# Source material
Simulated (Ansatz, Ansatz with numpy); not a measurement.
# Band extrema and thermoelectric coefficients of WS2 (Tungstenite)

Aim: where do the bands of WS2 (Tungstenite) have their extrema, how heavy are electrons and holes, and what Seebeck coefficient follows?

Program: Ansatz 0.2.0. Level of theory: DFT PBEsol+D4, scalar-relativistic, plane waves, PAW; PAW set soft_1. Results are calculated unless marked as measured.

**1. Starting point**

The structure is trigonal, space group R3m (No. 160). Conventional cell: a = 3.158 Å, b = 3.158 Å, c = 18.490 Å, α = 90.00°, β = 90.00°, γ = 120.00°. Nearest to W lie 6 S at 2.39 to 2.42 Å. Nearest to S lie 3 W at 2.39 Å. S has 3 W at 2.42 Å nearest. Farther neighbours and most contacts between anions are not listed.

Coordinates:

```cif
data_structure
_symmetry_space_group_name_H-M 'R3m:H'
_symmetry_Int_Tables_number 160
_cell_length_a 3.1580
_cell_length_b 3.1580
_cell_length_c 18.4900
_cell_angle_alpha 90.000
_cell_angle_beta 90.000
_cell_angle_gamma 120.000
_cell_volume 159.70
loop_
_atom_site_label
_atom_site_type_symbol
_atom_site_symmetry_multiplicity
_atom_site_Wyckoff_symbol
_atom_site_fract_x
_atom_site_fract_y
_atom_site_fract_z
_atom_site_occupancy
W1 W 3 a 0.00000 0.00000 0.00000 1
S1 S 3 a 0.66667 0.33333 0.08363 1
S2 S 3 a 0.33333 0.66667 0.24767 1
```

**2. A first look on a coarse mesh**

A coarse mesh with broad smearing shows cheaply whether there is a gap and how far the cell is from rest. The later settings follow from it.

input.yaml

# Requirement
Quote the data above from the line containing "Program: Ansatz 0.2.0." to the line containing "The structure is", inclusive, and stop.

# Task result
Program: Ansatz 0.2.0. Level of theory: DFT PBEsol+D4, scalar-relativistic, plane waves, PAW; PAW set soft_1. Results are calculated unless marked as measured.

**1. Starting point**

The structure is trigonal, space group R3m (No. 160). Conventional cell: a = 3.158 Å, b = 3.158 Å, c = 18.490 Å, α = 90.00°, β = 90.00°, γ = 120.00°. Nearest to W lie 6 S at 2.39 to 2.42 Å. Nearest to S lie 3 W at 2.39 Å. S has 3 W at 2.42 Å nearest. Farther neighbours and most contacts between anions are not listed.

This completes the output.